[WORK INSTRUCTION]
Please reproduce every entry below without omitting a single line.

[GIVEN DATA]
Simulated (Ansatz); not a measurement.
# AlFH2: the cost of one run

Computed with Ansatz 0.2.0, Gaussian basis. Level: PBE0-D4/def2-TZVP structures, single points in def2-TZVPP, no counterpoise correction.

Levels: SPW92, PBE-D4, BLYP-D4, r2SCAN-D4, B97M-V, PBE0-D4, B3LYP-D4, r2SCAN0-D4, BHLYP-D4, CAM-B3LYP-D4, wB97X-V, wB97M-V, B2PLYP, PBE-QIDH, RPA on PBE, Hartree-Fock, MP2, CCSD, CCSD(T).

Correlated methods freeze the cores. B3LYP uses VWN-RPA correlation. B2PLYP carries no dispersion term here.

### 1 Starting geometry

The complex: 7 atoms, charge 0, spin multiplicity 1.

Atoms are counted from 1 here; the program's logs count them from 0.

[RESPONSE AREA]
Simulated (Ansatz); not a measurement.
# AlFH2: the cost of one run

Computed with Ansatz 0.2.0, Gaussian basis. Level: PBE0-D4/def2-TZVP structures, single points in def2-TZVPP, no counterpoise correction.

Levels: SPW92, PBE-D4, BLYP-D4, r2SCAN-D4, B97M-V, PBE0-D4, B3LYP-D4, r2SCAN0-D4, BHLYP-D4, CAM-B3LYP-D4, wB97X-V, wB97M-V, B2PLYP, PBE-QIDH, RPA on PBE, Hartree-Fock, MP2, CCSD, CCSD(T).

Correlated methods freeze the cores. B3LYP uses VWN-RPA correlation. B2PLYP carries no dispersion term here.

### 1 Starting geometry

The complex: 7 atoms, charge 0, spin multiplicity 1.

Atoms are counted from 1 here; the program's logs count them from 0.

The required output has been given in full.